ASSIGNED TASK — Each entry must be restated exactly as it appears.

RECORDS SHOWN —
▬▬▬▬▬▬

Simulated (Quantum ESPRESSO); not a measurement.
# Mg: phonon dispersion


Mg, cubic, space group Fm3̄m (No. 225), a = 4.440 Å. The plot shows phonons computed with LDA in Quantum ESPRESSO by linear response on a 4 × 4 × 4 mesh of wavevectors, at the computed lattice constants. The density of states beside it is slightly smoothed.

▬▬▬▬▬▬

EXERCISE ANSWER —
Simulated (Quantum ESPRESSO); not a measurement.
# Mg: phonon dispersion


Mg, cubic, space group Fm3̄m (No. 225), a = 4.440 Å. The plot shows phonons computed with LDA in Quantum ESPRESSO by linear response on a 4 × 4 × 4 mesh of wavevectors, at the computed lattice constants. The density of states beside it is slightly smoothed.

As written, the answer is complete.